◆ EXTRACTED INFORMATION
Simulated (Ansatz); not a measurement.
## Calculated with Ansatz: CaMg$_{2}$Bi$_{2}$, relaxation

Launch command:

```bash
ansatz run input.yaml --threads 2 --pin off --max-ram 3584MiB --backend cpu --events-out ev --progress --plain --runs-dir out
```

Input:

◆ ASSIGNED TASK
Look at the entries above. Then set all of them down again exactly.

◆ EXERCISE ANSWER
Simulated (Ansatz); not a measurement.
## Calculated with Ansatz: CaMg$_{2}$Bi$_{2}$, relaxation

Launch command:

```bash
ansatz run input.yaml --threads 2 --pin off --max-ram 3584MiB --backend cpu --events-out ev --progress --plain --runs-dir out
```

Input:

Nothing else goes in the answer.